*REQUIREMENT:* Please take the lines from the one holding "The zero of" through the one holding "Q: Propose a" in the data below and copy them exactly.

*INFORMATION PROVIDED:*
• • • •

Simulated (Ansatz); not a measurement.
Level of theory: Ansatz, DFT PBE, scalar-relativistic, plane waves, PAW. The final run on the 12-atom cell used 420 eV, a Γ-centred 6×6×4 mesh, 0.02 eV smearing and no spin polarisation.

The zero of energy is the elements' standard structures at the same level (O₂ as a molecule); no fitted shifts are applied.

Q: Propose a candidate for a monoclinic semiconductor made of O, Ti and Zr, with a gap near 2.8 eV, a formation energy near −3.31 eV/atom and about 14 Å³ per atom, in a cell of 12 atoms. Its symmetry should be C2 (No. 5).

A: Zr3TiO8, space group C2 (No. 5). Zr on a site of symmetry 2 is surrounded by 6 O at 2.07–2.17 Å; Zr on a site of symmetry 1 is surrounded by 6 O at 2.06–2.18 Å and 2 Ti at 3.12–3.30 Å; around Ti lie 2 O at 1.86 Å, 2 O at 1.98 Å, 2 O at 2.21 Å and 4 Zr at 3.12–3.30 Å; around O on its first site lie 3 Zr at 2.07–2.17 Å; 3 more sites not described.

• • • •

*WRITTEN REPLY:*
The zero of energy is the elements' standard structures at the same level (O₂ as a molecule); no fitted shifts are applied.

Q: Propose a candidate for a monoclinic semiconductor made of O, Ti and Zr, with a gap near 2.8 eV, a formation energy near −3.31 eV/atom and about 14 Å³ per atom, in a cell of 12 atoms. Its symmetry should be C2 (No. 5).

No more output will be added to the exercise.